######

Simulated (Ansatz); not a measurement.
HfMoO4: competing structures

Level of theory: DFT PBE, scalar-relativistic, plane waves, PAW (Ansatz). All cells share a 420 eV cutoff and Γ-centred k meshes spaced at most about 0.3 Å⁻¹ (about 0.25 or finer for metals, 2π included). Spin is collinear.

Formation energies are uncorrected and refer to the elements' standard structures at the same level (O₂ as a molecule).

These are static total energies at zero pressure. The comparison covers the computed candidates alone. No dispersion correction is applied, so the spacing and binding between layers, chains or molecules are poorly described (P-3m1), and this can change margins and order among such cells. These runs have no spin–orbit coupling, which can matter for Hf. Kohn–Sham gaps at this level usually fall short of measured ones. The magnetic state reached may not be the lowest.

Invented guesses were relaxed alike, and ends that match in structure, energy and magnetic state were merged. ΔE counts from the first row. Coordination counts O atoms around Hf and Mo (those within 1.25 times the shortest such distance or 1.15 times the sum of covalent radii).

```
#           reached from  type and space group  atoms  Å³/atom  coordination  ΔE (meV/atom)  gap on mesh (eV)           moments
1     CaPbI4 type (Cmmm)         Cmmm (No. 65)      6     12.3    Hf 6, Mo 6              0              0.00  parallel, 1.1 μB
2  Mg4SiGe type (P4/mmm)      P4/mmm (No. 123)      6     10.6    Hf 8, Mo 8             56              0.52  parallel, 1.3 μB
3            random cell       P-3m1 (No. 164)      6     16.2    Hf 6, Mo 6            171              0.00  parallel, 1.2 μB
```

######

Of the entries above, repeat exactly the lines between the line with "HfMoO4: competing structures" and the line with "Level of theory: DFT", inclusive, and no others.

**EXERCISE RESPONSE:**
HfMoO4: competing structures

Level of theory: DFT PBE, scalar-relativistic, plane waves, PAW (Ansatz). All cells share a 420 eV cutoff and Γ-centred k meshes spaced at most about 0.3 Å⁻¹ (about 0.25 or finer for metals, 2π included). Spin is collinear.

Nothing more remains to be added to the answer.